WORK TASK: The material must be copied out exactly, line for line.

DATASET CONTENT:
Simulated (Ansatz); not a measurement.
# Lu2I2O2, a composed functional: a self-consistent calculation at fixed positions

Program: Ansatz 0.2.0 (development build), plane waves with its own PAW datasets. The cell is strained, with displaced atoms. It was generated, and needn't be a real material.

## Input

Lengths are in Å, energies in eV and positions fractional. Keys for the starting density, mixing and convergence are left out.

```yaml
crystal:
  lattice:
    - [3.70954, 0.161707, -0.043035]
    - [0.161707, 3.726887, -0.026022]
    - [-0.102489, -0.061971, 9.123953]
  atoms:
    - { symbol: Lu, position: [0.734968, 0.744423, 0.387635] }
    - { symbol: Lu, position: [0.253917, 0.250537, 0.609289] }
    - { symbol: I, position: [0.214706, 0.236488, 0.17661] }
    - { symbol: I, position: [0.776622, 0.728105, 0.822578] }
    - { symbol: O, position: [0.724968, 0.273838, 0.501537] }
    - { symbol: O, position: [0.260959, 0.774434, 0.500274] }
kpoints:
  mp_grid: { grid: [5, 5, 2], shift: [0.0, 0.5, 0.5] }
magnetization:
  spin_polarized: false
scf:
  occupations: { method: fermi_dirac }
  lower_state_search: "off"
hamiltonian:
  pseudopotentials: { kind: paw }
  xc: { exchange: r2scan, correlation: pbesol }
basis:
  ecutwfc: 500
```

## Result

EXERCISE OUTPUT:
Simulated (Ansatz); not a measurement.
# Lu2I2O2, a composed functional: a self-consistent calculation at fixed positions

Program: Ansatz 0.2.0 (development build), plane waves with its own PAW datasets. The cell is strained, with displaced atoms. It was generated, and needn't be a real material.

## Input

Lengths are in Å, energies in eV and positions fractional. Keys for the starting density, mixing and convergence are left out.

```yaml
crystal:
  lattice:
    - [3.70954, 0.161707, -0.043035]
    - [0.161707, 3.726887, -0.026022]
    - [-0.102489, -0.061971, 9.123953]
  atoms:
    - { symbol: Lu, position: [0.734968, 0.744423, 0.387635] }
    - { symbol: Lu, position: [0.253917, 0.250537, 0.609289] }
    - { symbol: I, position: [0.214706, 0.236488, 0.17661] }
    - { symbol: I, position: [0.776622, 0.728105, 0.822578] }
    - { symbol: O, position: [0.724968, 0.273838, 0.501537] }
    - { symbol: O, position: [0.260959, 0.774434, 0.500274] }
kpoints:
  mp_grid: { grid: [5, 5, 2], shift: [0.0, 0.5, 0.5] }
magnetization:
  spin_polarized: false
scf:
  occupations: { method: fermi_dirac }
  lower_state_search: "off"
hamiltonian:
  pseudopotentials: { kind: paw }
  xc: { exchange: r2scan, correlation: pbesol }
basis:
  ecutwfc: 500
```

## Result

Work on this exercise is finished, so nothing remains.